--- Task item ---
The response should be the lines of the data, starting at the first and ending at the one that contains "3.26 | 108.46 |", copied without change.

--- Provided data ---
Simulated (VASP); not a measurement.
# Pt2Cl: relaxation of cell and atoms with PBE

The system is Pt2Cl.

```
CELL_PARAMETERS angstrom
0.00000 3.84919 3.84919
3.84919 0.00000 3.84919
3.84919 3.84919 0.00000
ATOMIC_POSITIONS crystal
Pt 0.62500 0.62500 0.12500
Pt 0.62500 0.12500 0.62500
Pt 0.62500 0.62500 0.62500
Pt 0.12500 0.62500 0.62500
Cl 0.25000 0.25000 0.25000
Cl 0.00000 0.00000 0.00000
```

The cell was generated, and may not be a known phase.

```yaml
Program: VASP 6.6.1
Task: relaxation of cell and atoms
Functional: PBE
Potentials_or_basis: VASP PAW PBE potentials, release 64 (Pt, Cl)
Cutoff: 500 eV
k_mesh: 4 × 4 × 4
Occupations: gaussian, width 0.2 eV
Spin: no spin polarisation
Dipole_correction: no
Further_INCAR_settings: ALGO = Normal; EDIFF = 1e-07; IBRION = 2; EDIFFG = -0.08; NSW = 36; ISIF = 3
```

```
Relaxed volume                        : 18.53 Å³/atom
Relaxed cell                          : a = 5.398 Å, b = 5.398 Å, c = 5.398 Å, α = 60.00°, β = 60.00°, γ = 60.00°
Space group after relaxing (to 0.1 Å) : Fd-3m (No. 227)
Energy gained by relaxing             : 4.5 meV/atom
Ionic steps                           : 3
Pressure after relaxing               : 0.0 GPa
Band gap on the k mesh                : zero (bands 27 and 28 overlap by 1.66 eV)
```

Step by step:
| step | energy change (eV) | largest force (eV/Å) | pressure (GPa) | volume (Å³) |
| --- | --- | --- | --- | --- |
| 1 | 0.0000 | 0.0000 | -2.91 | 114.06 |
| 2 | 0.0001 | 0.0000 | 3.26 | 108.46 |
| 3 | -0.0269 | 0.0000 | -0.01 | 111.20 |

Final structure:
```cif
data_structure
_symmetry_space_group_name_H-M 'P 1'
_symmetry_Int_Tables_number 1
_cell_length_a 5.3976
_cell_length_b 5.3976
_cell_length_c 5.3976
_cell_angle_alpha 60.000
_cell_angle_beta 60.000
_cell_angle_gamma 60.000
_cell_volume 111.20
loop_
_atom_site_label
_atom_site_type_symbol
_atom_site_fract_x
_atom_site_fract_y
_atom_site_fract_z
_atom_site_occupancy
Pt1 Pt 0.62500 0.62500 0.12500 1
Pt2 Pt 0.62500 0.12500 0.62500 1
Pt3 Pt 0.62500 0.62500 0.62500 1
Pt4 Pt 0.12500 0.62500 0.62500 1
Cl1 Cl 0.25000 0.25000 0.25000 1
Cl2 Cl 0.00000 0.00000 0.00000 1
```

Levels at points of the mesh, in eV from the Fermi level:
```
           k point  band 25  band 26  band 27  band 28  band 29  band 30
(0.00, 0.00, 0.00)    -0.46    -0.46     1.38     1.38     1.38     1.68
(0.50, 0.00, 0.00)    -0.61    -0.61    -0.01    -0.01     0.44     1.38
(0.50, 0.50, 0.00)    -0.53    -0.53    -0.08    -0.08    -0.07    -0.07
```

--- Answer space ---
Simulated (VASP); not a measurement.
# Pt2Cl: relaxation of cell and atoms with PBE

The system is Pt2Cl.

```
CELL_PARAMETERS angstrom
0.00000 3.84919 3.84919
3.84919 0.00000 3.84919
3.84919 3.84919 0.00000
ATOMIC_POSITIONS crystal
Pt 0.62500 0.62500 0.12500
Pt 0.62500 0.12500 0.62500
Pt 0.62500 0.62500 0.62500
Pt 0.12500 0.62500 0.62500
Cl 0.25000 0.25000 0.25000
Cl 0.00000 0.00000 0.00000
```

The cell was generated, and may not be a known phase.

```yaml
Program: VASP 6.6.1
Task: relaxation of cell and atoms
Functional: PBE
Potentials_or_basis: VASP PAW PBE potentials, release 64 (Pt, Cl)
Cutoff: 500 eV
k_mesh: 4 × 4 × 4
Occupations: gaussian, width 0.2 eV
Spin: no spin polarisation
Dipole_correction: no
Further_INCAR_settings: ALGO = Normal; EDIFF = 1e-07; IBRION = 2; EDIFFG = -0.08; NSW = 36; ISIF = 3
```

```
Relaxed volume                        : 18.53 Å³/atom
Relaxed cell                          : a = 5.398 Å, b = 5.398 Å, c = 5.398 Å, α = 60.00°, β = 60.00°, γ = 60.00°
Space group after relaxing (to 0.1 Å) : Fd-3m (No. 227)
Energy gained by relaxing             : 4.5 meV/atom
Ionic steps                           : 3
Pressure after relaxing               : 0.0 GPa
Band gap on the k mesh                : zero (bands 27 and 28 overlap by 1.66 eV)
```

Step by step:
| step | energy change (eV) | largest force (eV/Å) | pressure (GPa) | volume (Å³) |
| --- | --- | --- | --- | --- |
| 1 | 0.0000 | 0.0000 | -2.91 | 114.06 |
| 2 | 0.0001 | 0.0000 | 3.26 | 108.46 |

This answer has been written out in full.